Of the lines below, write out exactly those from the line with "520 | 420 |" through the line with "Estimate VASP's values.", both included, and skip the rest.

» **Source material**:
════

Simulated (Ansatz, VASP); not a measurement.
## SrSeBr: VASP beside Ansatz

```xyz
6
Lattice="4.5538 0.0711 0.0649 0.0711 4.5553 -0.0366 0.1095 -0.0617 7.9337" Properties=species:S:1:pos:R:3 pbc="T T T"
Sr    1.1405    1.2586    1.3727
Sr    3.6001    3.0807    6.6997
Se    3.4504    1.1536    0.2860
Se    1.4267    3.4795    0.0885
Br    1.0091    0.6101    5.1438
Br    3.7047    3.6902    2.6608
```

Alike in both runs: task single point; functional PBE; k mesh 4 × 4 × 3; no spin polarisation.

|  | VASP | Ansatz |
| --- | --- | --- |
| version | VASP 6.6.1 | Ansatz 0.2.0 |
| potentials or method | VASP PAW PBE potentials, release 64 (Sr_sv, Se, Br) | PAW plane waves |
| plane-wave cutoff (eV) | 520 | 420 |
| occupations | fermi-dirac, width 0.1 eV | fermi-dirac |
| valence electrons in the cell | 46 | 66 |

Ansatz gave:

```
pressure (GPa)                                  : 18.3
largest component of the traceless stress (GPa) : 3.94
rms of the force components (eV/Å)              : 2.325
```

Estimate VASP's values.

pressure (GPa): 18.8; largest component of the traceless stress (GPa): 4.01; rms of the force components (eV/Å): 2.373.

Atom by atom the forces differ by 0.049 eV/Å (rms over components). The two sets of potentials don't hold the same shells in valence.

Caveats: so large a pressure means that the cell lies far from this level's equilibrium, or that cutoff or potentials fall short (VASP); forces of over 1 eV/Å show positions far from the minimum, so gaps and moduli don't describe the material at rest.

════

» **Answer box**:
| plane-wave cutoff (eV) | 520 | 420 |
| occupations | fermi-dirac, width 0.1 eV | fermi-dirac |
| valence electrons in the cell | 46 | 66 |

Ansatz gave:

```
pressure (GPa)                                  : 18.3
largest component of the traceless stress (GPa) : 3.94
rms of the force components (eV/Å)              : 2.325
```

Estimate VASP's values.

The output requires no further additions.